WORK TASK ▸ Your answer must be the full listing, reproduced exactly.

◇ ◇ ◇ ◇

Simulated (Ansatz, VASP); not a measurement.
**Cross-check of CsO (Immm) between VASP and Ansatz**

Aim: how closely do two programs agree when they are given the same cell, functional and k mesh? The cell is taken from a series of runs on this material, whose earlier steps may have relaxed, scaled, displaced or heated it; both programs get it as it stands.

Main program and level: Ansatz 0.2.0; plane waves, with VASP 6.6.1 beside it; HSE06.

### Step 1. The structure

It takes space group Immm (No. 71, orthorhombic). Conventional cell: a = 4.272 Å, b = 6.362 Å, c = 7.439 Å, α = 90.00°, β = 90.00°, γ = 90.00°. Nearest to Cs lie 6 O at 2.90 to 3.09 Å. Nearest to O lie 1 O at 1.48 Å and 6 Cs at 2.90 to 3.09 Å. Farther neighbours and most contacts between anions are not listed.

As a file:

◇ ◇ ◇ ◇

EXERCISE OUTPUT ▸
Simulated (Ansatz, VASP); not a measurement.
**Cross-check of CsO (Immm) between VASP and Ansatz**

Aim: how closely do two programs agree when they are given the same cell, functional and k mesh? The cell is taken from a series of runs on this material, whose earlier steps may have relaxed, scaled, displaced or heated it; both programs get it as it stands.

Main program and level: Ansatz 0.2.0; plane waves, with VASP 6.6.1 beside it; HSE06.

### Step 1. The structure

It takes space group Immm (No. 71, orthorhombic). Conventional cell: a = 4.272 Å, b = 6.362 Å, c = 7.439 Å, α = 90.00°, β = 90.00°, γ = 90.00°. Nearest to Cs lie 6 O at 2.90 to 3.09 Å. Nearest to O lie 1 O at 1.48 Å and 6 Cs at 2.90 to 3.09 Å. Farther neighbours and most contacts between anions are not listed.

As a file:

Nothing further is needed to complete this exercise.